## Assignment:
Exactly retype the lines of the material from its first line to the line with "The zero of", including both.

## Supplied entries:
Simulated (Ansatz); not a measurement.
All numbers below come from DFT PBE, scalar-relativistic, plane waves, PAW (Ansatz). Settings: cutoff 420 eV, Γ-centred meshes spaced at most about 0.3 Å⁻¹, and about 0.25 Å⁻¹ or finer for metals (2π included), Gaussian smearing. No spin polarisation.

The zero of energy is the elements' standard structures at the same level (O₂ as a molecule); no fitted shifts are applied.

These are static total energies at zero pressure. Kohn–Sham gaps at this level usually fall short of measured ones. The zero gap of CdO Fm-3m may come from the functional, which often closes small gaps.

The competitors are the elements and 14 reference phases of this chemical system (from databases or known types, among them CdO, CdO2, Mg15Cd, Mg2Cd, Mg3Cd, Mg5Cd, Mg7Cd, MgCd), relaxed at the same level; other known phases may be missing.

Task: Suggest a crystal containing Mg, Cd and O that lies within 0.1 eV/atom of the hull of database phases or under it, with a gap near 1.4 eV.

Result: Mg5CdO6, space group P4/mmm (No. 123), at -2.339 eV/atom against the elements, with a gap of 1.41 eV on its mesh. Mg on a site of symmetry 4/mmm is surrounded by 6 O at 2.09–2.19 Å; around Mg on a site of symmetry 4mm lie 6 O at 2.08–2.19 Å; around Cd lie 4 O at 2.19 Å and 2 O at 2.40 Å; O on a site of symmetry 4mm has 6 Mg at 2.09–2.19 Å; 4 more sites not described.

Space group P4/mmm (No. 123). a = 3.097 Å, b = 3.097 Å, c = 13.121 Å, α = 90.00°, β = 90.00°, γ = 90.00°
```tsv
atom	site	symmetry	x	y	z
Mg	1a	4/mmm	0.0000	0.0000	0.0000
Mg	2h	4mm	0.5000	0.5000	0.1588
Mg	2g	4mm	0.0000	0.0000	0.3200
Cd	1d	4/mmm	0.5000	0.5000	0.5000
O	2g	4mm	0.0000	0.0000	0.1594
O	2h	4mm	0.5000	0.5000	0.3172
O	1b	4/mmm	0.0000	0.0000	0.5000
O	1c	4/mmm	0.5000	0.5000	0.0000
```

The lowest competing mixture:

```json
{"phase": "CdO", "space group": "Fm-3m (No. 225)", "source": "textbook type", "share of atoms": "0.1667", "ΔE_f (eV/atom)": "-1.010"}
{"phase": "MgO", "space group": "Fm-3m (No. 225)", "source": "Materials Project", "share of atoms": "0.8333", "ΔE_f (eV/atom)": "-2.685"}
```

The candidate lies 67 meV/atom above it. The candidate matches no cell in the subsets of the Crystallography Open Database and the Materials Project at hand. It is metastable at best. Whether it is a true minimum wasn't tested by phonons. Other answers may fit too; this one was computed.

## Solution:
Simulated (Ansatz); not a measurement.
All numbers below come from DFT PBE, scalar-relativistic, plane waves, PAW (Ansatz). Settings: cutoff 420 eV, Γ-centred meshes spaced at most about 0.3 Å⁻¹, and about 0.25 Å⁻¹ or finer for metals (2π included), Gaussian smearing. No spin polarisation.

The zero of energy is the elements' standard structures at the same level (O₂ as a molecule); no fitted shifts are applied.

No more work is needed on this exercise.